> **Provided data**
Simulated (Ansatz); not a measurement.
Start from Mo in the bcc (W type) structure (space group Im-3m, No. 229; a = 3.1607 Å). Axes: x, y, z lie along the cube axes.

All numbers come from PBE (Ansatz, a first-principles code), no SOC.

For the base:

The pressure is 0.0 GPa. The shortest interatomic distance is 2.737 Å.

> **Work order**
The reply must present every entry, transcribed with its exact wording.

> **Written answer**
Simulated (Ansatz); not a measurement.
Start from Mo in the bcc (W type) structure (space group Im-3m, No. 229; a = 3.1607 Å). Axes: x, y, z lie along the cube axes.

All numbers come from PBE (Ansatz, a first-principles code), no SOC.

For the base:

The pressure is 0.0 GPa. The shortest interatomic distance is 2.737 Å.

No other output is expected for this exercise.